Even where a line looks wrong, copy it exactly and include every entry.

▸ DATA FOR ANALYSIS
=-=-=-=-=

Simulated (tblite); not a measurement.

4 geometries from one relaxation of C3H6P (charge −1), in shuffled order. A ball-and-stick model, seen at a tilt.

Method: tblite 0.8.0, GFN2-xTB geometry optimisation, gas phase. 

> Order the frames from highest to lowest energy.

=-=-=-=-=

▸ REPLY
Simulated (tblite); not a measurement.

4 geometries from one relaxation of C3H6P (charge −1), in shuffled order. A ball-and-stick model, seen at a tilt.

Method: tblite 0.8.0, GFN2-xTB geometry optimisation, gas phase. 

> Order the frames from highest to lowest energy.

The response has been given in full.